Only the stretch of the listing below that runs from the line with "A. P6/mmm (No." through the line with "D. Pm-3n (No." is to be printed, exactly and with both ends.

++++ Data under study

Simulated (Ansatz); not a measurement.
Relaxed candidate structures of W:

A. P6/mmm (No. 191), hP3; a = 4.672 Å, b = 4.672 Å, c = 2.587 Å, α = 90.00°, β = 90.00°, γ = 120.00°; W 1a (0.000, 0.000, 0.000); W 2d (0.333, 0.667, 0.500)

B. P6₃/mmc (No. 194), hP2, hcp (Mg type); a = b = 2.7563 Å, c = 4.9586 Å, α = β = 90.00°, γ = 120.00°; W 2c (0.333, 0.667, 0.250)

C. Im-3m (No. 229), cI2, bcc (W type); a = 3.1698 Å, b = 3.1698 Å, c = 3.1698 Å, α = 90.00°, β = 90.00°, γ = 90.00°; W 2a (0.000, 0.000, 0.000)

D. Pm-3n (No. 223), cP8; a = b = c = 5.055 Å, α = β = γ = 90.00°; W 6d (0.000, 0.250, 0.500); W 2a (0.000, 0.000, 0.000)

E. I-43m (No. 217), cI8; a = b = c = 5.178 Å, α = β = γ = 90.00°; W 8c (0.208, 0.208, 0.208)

++++++++

[Task response]
A. P6/mmm (No. 191), hP3; a = 4.672 Å, b = 4.672 Å, c = 2.587 Å, α = 90.00°, β = 90.00°, γ = 120.00°; W 1a (0.000, 0.000, 0.000); W 2d (0.333, 0.667, 0.500)

B. P6₃/mmc (No. 194), hP2, hcp (Mg type); a = b = 2.7563 Å, c = 4.9586 Å, α = β = 90.00°, γ = 120.00°; W 2c (0.333, 0.667, 0.250)

C. Im-3m (No. 229), cI2, bcc (W type); a = 3.1698 Å, b = 3.1698 Å, c = 3.1698 Å, α = 90.00°, β = 90.00°, γ = 90.00°; W 2a (0.000, 0.000, 0.000)

D. Pm-3n (No. 223), cP8; a = b = c = 5.055 Å, α = β = γ = 90.00°; W 6d (0.000, 0.250, 0.500); W 2a (0.000, 0.000, 0.000)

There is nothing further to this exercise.